> **Listed records**:
▬▬▬▬▬▬▬▬▬▬

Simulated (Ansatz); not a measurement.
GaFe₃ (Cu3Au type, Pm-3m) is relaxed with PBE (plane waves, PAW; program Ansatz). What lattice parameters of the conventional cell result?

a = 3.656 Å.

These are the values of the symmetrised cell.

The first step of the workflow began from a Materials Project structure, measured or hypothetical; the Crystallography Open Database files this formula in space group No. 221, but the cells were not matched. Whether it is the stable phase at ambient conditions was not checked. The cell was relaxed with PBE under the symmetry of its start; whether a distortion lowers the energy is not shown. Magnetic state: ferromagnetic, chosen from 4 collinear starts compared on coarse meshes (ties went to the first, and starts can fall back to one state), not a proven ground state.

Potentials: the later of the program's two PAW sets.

▬▬▬▬▬▬▬▬▬▬

> **Brief**:
Give back, verbatim, the lines from the top of the entries above through the line containing "These are the values of the symmetrised cell.".

> **Written response**:
Simulated (Ansatz); not a measurement.
GaFe₃ (Cu3Au type, Pm-3m) is relaxed with PBE (plane waves, PAW; program Ansatz). What lattice parameters of the conventional cell result?

a = 3.656 Å.

These are the values of the symmetrised cell.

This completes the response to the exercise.